MATERIAL SUPPLIED START

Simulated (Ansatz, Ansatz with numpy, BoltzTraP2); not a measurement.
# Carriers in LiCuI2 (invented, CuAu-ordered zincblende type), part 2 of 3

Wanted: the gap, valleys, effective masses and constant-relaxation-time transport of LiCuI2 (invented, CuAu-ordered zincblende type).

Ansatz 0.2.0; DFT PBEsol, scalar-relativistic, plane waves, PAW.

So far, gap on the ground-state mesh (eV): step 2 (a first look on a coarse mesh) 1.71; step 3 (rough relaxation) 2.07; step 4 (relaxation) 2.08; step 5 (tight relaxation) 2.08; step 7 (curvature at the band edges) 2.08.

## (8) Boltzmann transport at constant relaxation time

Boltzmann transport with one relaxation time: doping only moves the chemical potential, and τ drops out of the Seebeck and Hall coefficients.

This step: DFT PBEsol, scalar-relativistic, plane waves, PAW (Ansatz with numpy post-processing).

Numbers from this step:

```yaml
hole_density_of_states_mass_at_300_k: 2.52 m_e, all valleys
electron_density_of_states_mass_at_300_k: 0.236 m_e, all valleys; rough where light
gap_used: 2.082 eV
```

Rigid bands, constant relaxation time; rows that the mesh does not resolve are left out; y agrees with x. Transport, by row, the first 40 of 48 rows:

MATERIAL SUPPLIED END

## WORK ITEM
The reply should hold only the lines from the top of the records through the line that has "So far, gap", each one exact.

## EXERCISE ANSWER
Simulated (Ansatz, Ansatz with numpy, BoltzTraP2); not a measurement.
# Carriers in LiCuI2 (invented, CuAu-ordered zincblende type), part 2 of 3

Wanted: the gap, valleys, effective masses and constant-relaxation-time transport of LiCuI2 (invented, CuAu-ordered zincblende type).

Ansatz 0.2.0; DFT PBEsol, scalar-relativistic, plane waves, PAW.

So far, gap on the ground-state mesh (eV): step 2 (a first look on a coarse mesh) 1.71; step 3 (rough relaxation) 2.07; step 4 (relaxation) 2.08; step 5 (tight relaxation) 2.08; step 7 (curvature at the band edges) 2.08.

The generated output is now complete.